__Record extracts__:
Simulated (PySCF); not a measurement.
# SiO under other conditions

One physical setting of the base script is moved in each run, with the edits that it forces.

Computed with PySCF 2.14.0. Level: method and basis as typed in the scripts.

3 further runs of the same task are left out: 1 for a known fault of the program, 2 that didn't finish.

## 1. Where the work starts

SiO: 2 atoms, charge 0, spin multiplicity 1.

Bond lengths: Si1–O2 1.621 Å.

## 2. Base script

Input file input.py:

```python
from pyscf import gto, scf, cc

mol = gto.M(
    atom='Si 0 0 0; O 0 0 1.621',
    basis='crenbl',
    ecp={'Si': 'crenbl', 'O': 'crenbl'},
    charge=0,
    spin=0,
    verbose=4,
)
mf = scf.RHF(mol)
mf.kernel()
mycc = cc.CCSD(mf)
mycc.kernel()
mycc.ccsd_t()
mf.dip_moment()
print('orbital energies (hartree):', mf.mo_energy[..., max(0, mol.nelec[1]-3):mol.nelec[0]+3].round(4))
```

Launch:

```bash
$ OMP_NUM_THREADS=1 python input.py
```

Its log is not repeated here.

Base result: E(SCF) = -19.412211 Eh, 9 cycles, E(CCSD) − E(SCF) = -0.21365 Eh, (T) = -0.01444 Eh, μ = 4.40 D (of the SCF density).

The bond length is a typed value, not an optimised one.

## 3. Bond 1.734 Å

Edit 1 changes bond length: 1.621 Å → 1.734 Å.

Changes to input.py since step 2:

__Activity__:
Reproduce the listing above in full, word for word.

__Response__:
Simulated (PySCF); not a measurement.
# SiO under other conditions

One physical setting of the base script is moved in each run, with the edits that it forces.

Computed with PySCF 2.14.0. Level: method and basis as typed in the scripts.

3 further runs of the same task are left out: 1 for a known fault of the program, 2 that didn't finish.

## 1. Where the work starts

SiO: 2 atoms, charge 0, spin multiplicity 1.

Bond lengths: Si1–O2 1.621 Å.

## 2. Base script

Input file input.py:

```python
from pyscf import gto, scf, cc

mol = gto.M(
    atom='Si 0 0 0; O 0 0 1.621',
    basis='crenbl',
    ecp={'Si': 'crenbl', 'O': 'crenbl'},
    charge=0,
    spin=0,
    verbose=4,
)
mf = scf.RHF(mol)
mf.kernel()
mycc = cc.CCSD(mf)
mycc.kernel()
mycc.ccsd_t()
mf.dip_moment()
print('orbital energies (hartree):', mf.mo_energy[..., max(0, mol.nelec[1]-3):mol.nelec[0]+3].round(4))
```

Launch:

```bash
$ OMP_NUM_THREADS=1 python input.py
```

Its log is not repeated here.

Base result: E(SCF) = -19.412211 Eh, 9 cycles, E(CCSD) − E(SCF) = -0.21365 Eh, (T) = -0.01444 Eh, μ = 4.40 D (of the SCF density).

The bond length is a typed value, not an optimised one.

## 3. Bond 1.734 Å

Edit 1 changes bond length: 1.621 Å → 1.734 Å.

Changes to input.py since step 2:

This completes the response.